== Record excerpts ==
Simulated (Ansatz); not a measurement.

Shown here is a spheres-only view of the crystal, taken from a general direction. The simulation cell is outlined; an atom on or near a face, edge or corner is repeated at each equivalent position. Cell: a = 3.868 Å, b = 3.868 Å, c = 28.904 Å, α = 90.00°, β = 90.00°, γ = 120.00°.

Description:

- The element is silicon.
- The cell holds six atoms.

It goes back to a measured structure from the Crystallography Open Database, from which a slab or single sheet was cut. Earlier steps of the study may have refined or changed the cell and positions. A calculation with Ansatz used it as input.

== Work order ==
The full listing must be retyped exactly as it stands.

== Answer space ==
Simulated (Ansatz); not a measurement.

Shown here is a spheres-only view of the crystal, taken from a general direction. The simulation cell is outlined; an atom on or near a face, edge or corner is repeated at each equivalent position. Cell: a = 3.868 Å, b = 3.868 Å, c = 28.904 Å, α = 90.00°, β = 90.00°, γ = 120.00°.

Description:

- The element is silicon.
- The cell holds six atoms.

It goes back to a measured structure from the Crystallography Open Database, from which a slab or single sheet was cut. Earlier steps of the study may have refined or changed the cell and positions. A calculation with Ansatz used it as input.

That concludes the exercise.